◆ **Work instruction**
Could you print each line of the material below exactly?

╔══

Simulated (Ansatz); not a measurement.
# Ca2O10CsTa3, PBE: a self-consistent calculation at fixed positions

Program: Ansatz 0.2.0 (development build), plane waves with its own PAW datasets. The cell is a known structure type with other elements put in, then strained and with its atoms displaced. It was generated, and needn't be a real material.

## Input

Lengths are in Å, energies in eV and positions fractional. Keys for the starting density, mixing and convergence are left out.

╚══

◆ **Task solution**
Simulated (Ansatz); not a measurement.
# Ca2O10CsTa3, PBE: a self-consistent calculation at fixed positions

Program: Ansatz 0.2.0 (development build), plane waves with its own PAW datasets. The cell is a known structure type with other elements put in, then strained and with its atoms displaced. It was generated, and needn't be a real material.

## Input

Lengths are in Å, energies in eV and positions fractional. Keys for the starting density, mixing and convergence are left out.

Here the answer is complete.